» WORK TASK:
All of the entries are to be restated word for word.

[PROVIDED INFORMATION — start]
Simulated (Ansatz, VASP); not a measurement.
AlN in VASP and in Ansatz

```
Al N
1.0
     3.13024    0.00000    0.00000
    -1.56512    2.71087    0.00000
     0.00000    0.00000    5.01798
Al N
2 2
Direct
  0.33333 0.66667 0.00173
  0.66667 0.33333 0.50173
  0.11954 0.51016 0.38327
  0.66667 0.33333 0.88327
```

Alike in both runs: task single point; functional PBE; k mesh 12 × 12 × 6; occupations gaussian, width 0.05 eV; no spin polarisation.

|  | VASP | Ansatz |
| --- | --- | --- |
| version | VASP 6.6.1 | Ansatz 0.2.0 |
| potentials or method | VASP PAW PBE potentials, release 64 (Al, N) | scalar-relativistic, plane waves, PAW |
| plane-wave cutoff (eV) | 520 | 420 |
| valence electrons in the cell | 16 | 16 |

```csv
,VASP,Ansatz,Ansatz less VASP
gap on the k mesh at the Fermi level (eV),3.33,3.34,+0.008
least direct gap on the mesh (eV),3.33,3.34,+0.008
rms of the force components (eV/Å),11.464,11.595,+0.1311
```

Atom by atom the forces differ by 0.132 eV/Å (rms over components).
[PROVIDED INFORMATION — finish]

» EXERCISE SOLUTION:
Simulated (Ansatz, VASP); not a measurement.
AlN in VASP and in Ansatz

```
Al N
1.0
     3.13024    0.00000    0.00000
    -1.56512    2.71087    0.00000
     0.00000    0.00000    5.01798
Al N
2 2
Direct
  0.33333 0.66667 0.00173
  0.66667 0.33333 0.50173
  0.11954 0.51016 0.38327
  0.66667 0.33333 0.88327
```

Alike in both runs: task single point; functional PBE; k mesh 12 × 12 × 6; occupations gaussian, width 0.05 eV; no spin polarisation.

|  | VASP | Ansatz |
| --- | --- | --- |
| version | VASP 6.6.1 | Ansatz 0.2.0 |
| potentials or method | VASP PAW PBE potentials, release 64 (Al, N) | scalar-relativistic, plane waves, PAW |
| plane-wave cutoff (eV) | 520 | 420 |
| valence electrons in the cell | 16 | 16 |

```csv
,VASP,Ansatz,Ansatz less VASP
gap on the k mesh at the Fermi level (eV),3.33,3.34,+0.008
least direct gap on the mesh (eV),3.33,3.34,+0.008
rms of the force components (eV/Å),11.464,11.595,+0.1311
```

Atom by atom the forces differ by 0.132 eV/Å (rms over components).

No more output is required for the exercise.